Activity:
Write out once more the lines running from the top of the entries below to the line with "Wall time 13", both ends included.

Information given:
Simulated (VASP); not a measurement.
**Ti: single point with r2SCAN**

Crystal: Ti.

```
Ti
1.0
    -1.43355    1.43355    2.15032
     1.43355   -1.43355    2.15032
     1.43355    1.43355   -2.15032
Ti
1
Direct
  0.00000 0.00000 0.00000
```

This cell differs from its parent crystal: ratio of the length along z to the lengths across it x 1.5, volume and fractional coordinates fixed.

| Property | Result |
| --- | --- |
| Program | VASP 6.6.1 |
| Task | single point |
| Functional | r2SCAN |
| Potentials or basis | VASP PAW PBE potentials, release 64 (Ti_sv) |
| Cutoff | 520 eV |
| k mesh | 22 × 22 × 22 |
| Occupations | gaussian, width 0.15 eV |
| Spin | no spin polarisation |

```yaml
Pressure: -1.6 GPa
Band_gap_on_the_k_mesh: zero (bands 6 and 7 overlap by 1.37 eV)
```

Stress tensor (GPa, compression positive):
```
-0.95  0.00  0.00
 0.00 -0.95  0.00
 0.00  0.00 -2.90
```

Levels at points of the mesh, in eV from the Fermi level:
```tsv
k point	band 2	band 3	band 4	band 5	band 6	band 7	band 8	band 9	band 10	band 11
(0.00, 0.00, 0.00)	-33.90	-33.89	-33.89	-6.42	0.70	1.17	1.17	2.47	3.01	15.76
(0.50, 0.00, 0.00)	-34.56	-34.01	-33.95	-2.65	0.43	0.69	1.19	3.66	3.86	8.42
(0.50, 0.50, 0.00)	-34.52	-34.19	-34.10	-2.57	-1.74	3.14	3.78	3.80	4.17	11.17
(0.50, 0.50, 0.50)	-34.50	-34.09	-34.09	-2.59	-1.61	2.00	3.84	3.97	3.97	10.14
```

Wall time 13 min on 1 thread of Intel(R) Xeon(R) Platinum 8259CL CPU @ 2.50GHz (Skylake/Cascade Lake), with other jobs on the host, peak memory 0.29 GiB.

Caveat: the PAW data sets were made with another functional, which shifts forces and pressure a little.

Exercise solution:
Simulated (VASP); not a measurement.
**Ti: single point with r2SCAN**

Crystal: Ti.

```
Ti
1.0
    -1.43355    1.43355    2.15032
     1.43355   -1.43355    2.15032
     1.43355    1.43355   -2.15032
Ti
1
Direct
  0.00000 0.00000 0.00000
```

This cell differs from its parent crystal: ratio of the length along z to the lengths across it x 1.5, volume and fractional coordinates fixed.

| Property | Result |
| --- | --- |
| Program | VASP 6.6.1 |
| Task | single point |
| Functional | r2SCAN |
| Potentials or basis | VASP PAW PBE potentials, release 64 (Ti_sv) |
| Cutoff | 520 eV |
| k mesh | 22 × 22 × 22 |
| Occupations | gaussian, width 0.15 eV |
| Spin | no spin polarisation |

```yaml
Pressure: -1.6 GPa
Band_gap_on_the_k_mesh: zero (bands 6 and 7 overlap by 1.37 eV)
```

Stress tensor (GPa, compression positive):
```
-0.95  0.00  0.00
 0.00 -0.95  0.00
 0.00  0.00 -2.90
```

Levels at points of the mesh, in eV from the Fermi level:
```tsv
k point	band 2	band 3	band 4	band 5	band 6	band 7	band 8	band 9	band 10	band 11
(0.00, 0.00, 0.00)	-33.90	-33.89	-33.89	-6.42	0.70	1.17	1.17	2.47	3.01	15.76
(0.50, 0.00, 0.00)	-34.56	-34.01	-33.95	-2.65	0.43	0.69	1.19	3.66	3.86	8.42
(0.50, 0.50, 0.00)	-34.52	-34.19	-34.10	-2.57	-1.74	3.14	3.78	3.80	4.17	11.17
(0.50, 0.50, 0.50)	-34.50	-34.09	-34.09	-2.59	-1.61	2.00	3.84	3.97	3.97	10.14
```

Wall time 13 min on 1 thread of Intel(R) Xeon(R) Platinum 8259CL CPU @ 2.50GHz (Skylake/Cascade Lake), with other jobs on the host, peak memory 0.29 GiB.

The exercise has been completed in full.